DATA TO EXAMINE:
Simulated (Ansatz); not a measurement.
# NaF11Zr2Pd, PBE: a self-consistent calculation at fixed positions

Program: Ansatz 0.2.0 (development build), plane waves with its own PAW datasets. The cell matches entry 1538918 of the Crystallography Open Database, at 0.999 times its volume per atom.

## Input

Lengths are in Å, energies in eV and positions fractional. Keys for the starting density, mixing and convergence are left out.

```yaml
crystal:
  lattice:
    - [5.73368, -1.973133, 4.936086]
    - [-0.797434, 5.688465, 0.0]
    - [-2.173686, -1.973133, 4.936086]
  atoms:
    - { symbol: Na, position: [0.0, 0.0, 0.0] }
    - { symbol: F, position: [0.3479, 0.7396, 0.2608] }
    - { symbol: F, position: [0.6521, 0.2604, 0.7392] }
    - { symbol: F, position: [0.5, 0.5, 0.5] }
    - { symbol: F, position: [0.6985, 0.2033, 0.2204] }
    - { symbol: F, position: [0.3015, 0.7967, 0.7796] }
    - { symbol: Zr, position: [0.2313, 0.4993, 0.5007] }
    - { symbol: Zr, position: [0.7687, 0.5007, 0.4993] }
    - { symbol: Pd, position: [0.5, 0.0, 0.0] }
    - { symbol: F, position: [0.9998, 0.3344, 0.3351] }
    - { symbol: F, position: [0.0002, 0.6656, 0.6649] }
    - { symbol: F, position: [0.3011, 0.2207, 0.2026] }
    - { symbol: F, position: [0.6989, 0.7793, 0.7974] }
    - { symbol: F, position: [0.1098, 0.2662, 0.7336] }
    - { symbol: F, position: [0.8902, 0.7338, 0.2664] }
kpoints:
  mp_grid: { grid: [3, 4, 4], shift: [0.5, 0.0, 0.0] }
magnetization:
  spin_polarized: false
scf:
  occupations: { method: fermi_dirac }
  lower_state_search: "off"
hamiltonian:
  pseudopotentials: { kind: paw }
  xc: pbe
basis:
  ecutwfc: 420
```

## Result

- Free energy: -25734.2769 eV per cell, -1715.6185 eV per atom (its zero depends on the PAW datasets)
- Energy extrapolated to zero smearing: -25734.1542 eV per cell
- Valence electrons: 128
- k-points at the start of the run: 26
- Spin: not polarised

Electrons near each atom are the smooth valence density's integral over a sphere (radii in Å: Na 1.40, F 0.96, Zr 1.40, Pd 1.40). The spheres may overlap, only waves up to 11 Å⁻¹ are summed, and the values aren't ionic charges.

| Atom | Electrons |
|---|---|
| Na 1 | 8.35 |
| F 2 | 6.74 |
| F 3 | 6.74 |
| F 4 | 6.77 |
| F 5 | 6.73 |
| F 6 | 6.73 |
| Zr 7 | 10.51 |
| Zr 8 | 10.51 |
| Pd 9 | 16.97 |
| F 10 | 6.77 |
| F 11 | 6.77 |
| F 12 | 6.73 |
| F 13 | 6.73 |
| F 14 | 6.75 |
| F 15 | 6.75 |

WORK ORDER: Write out, from the lines above, only those from the line with "7 | 10.51 |" to the line with "14 | 6.75 |", exactly as given, including the first and the last.

WORKED SOLUTION:
| Zr 7 | 10.51 |
| Zr 8 | 10.51 |
| Pd 9 | 16.97 |
| F 10 | 6.77 |
| F 11 | 6.77 |
| F 12 | 6.73 |
| F 13 | 6.73 |
| F 14 | 6.75 |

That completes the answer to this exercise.